(Source data Opens)
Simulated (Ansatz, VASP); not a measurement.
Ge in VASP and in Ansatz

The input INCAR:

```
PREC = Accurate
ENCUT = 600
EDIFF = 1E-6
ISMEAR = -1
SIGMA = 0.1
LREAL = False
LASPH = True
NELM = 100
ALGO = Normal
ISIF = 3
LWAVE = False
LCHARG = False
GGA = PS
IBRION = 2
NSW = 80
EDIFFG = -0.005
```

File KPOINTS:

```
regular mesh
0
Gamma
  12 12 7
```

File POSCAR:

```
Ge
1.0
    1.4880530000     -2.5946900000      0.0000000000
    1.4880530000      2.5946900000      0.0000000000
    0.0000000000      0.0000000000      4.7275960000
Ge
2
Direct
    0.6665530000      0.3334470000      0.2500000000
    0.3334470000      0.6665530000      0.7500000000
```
(Source data Closes)

• **Work instruction**
Each line of the data is to be retyped exactly.

• **Reply**
Simulated (Ansatz, VASP); not a measurement.
Ge in VASP and in Ansatz

The input INCAR:

```
PREC = Accurate
ENCUT = 600
EDIFF = 1E-6
ISMEAR = -1
SIGMA = 0.1
LREAL = False
LASPH = True
NELM = 100
ALGO = Normal
ISIF = 3
LWAVE = False
LCHARG = False
GGA = PS
IBRION = 2
NSW = 80
EDIFFG = -0.005
```

File KPOINTS:

```
regular mesh
0
Gamma
  12 12 7
```

File POSCAR:

```
Ge
1.0
    1.4880530000     -2.5946900000      0.0000000000
    1.4880530000      2.5946900000      0.0000000000
    0.0000000000      0.0000000000      4.7275960000
Ge
2
Direct
    0.6665530000      0.3334470000      0.2500000000
    0.3334470000      0.6665530000      0.7500000000
```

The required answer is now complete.